________
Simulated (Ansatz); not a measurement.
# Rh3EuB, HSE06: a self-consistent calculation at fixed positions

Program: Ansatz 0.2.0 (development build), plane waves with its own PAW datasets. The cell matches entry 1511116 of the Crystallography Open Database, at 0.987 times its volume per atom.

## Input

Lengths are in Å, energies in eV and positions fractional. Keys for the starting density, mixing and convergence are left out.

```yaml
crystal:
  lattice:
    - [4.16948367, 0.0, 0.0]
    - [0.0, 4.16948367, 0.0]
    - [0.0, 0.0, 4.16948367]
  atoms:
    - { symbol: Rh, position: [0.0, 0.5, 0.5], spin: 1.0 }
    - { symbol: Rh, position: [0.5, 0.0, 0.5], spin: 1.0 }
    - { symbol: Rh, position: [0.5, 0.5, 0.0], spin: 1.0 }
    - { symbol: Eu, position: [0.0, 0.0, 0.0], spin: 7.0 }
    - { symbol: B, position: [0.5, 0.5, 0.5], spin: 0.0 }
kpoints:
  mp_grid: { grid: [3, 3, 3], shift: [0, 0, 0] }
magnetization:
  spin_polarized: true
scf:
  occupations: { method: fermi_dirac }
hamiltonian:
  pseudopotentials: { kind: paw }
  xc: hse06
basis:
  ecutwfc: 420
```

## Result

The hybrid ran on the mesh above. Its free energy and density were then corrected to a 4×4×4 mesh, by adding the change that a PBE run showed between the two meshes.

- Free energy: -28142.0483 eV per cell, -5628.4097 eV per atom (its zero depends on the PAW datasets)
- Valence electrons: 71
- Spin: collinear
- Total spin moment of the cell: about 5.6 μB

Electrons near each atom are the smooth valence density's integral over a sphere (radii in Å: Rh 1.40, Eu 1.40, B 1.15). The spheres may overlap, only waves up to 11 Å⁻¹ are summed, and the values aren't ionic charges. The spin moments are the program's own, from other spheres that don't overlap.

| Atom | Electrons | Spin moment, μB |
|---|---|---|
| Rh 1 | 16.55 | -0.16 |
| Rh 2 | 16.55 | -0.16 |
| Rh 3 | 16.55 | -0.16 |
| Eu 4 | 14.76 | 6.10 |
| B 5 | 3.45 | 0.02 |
________

- _REQUIREMENT_:
From the records above, retype only the lines starting at the line that contains "3 | 16.55 | -0.16 |" and ending at the line that contains "14.76 | 6.10 |", both included.

- _EXERCISE OUTPUT_:
| Rh 3 | 16.55 | -0.16 |
| Eu 4 | 14.76 | 6.10 |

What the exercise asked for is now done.